•••••

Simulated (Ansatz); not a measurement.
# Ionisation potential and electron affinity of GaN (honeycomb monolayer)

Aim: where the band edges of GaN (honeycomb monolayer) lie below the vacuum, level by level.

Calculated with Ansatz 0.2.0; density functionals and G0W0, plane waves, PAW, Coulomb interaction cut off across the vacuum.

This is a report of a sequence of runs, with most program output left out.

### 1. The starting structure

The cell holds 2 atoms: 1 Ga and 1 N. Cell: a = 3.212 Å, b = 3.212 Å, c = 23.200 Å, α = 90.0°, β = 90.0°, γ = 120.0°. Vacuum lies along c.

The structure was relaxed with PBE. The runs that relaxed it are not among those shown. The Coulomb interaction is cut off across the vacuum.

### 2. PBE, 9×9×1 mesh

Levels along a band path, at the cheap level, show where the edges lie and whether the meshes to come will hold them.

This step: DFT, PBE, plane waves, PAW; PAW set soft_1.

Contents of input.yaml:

•••••

Copy out the full set of entries without altering anything.

Simulated (Ansatz); not a measurement.
# Ionisation potential and electron affinity of GaN (honeycomb monolayer)

Aim: where the band edges of GaN (honeycomb monolayer) lie below the vacuum, level by level.

Calculated with Ansatz 0.2.0; density functionals and G0W0, plane waves, PAW, Coulomb interaction cut off across the vacuum.

This is a report of a sequence of runs, with most program output left out.

### 1. The starting structure

The cell holds 2 atoms: 1 Ga and 1 N. Cell: a = 3.212 Å, b = 3.212 Å, c = 23.200 Å, α = 90.0°, β = 90.0°, γ = 120.0°. Vacuum lies along c.

The structure was relaxed with PBE. The runs that relaxed it are not among those shown. The Coulomb interaction is cut off across the vacuum.

### 2. PBE, 9×9×1 mesh

Levels along a band path, at the cheap level, show where the edges lie and whether the meshes to come will hold them.

This step: DFT, PBE, plane waves, PAW; PAW set soft_1.

Contents of input.yaml:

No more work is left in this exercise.